# Entries supplied
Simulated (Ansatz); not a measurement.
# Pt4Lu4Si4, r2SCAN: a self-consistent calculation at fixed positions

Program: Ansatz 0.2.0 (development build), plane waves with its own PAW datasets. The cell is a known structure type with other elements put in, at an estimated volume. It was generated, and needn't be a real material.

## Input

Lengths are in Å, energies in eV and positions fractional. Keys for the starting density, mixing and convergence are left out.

# Assigned task
Could you copy the listing above word for word?

# Exercise result
Simulated (Ansatz); not a measurement.
# Pt4Lu4Si4, r2SCAN: a self-consistent calculation at fixed positions

Program: Ansatz 0.2.0 (development build), plane waves with its own PAW datasets. The cell is a known structure type with other elements put in, at an estimated volume. It was generated, and needn't be a real material.

## Input

Lengths are in Å, energies in eV and positions fractional. Keys for the starting density, mixing and convergence are left out.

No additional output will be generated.